» DATA TO EXAMINE:
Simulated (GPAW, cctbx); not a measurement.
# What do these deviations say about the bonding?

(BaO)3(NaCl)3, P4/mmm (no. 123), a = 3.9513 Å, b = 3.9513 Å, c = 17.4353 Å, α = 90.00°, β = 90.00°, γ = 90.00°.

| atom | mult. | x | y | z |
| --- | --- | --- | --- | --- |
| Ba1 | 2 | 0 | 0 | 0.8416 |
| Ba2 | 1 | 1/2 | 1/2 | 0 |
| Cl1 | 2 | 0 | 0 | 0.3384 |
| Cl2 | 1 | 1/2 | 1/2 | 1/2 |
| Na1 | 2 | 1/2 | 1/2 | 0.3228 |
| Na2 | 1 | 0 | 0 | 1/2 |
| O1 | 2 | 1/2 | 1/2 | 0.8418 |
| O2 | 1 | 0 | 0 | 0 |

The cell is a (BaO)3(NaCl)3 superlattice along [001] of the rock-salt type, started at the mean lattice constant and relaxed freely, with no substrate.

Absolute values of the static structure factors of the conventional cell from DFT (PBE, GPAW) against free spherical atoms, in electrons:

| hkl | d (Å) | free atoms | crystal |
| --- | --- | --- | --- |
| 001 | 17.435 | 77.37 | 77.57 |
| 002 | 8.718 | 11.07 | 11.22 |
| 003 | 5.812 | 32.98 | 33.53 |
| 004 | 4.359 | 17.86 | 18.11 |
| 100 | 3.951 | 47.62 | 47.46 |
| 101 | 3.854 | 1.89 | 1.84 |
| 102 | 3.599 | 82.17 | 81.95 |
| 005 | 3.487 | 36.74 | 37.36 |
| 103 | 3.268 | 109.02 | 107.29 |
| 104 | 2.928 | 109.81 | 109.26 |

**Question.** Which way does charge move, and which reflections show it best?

» ASSIGNMENT:
Beginning at the line above that contains "82.17 | 81.95 |", return each line exactly through the line that contains "109.81 | 109.26 |", and no others.

» WORKED SOLUTION:
| 102 | 3.599 | 82.17 | 81.95 |
| 005 | 3.487 | 36.74 | 37.36 |
| 103 | 3.268 | 109.02 | 107.29 |
| 104 | 2.928 | 109.81 | 109.26 |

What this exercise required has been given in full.